• **Extracted information**
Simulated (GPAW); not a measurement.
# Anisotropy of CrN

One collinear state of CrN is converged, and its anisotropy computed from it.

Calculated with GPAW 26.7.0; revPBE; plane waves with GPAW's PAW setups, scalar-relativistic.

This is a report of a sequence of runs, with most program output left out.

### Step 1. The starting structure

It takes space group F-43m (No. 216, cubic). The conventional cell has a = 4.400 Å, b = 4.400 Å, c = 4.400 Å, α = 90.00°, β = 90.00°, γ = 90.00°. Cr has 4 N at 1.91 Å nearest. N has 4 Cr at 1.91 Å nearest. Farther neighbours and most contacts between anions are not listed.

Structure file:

• **Assigned task**
Set down the material above in full, keeping each line exactly as it is.

• **Task output**
Simulated (GPAW); not a measurement.
# Anisotropy of CrN

One collinear state of CrN is converged, and its anisotropy computed from it.

Calculated with GPAW 26.7.0; revPBE; plane waves with GPAW's PAW setups, scalar-relativistic.

This is a report of a sequence of runs, with most program output left out.

### Step 1. The starting structure

It takes space group F-43m (No. 216, cubic). The conventional cell has a = 4.400 Å, b = 4.400 Å, c = 4.400 Å, α = 90.00°, β = 90.00°, γ = 90.00°. Cr has 4 N at 1.91 Å nearest. N has 4 Cr at 1.91 Å nearest. Farther neighbours and most contacts between anions are not listed.

Structure file:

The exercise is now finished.